RECORD EXCERPTS:
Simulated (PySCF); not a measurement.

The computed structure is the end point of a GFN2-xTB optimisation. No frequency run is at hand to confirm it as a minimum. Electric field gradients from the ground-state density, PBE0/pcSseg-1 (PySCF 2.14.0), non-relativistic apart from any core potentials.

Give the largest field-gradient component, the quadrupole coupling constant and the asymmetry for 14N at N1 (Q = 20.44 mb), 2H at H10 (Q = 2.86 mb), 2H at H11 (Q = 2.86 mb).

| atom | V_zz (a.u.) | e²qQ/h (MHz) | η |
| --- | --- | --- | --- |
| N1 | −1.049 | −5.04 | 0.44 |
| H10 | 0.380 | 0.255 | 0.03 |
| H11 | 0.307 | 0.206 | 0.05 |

BRIEF:
Nothing but the lines from the first line of the listing above through the line holding "The computed structure" should be reproduced, and each must match exactly.

EXPECTED ANSWER:
Simulated (PySCF); not a measurement.

The computed structure is the end point of a GFN2-xTB optimisation. No frequency run is at hand to confirm it as a minimum. Electric field gradients from the ground-state density, PBE0/pcSseg-1 (PySCF 2.14.0), non-relativistic apart from any core potentials.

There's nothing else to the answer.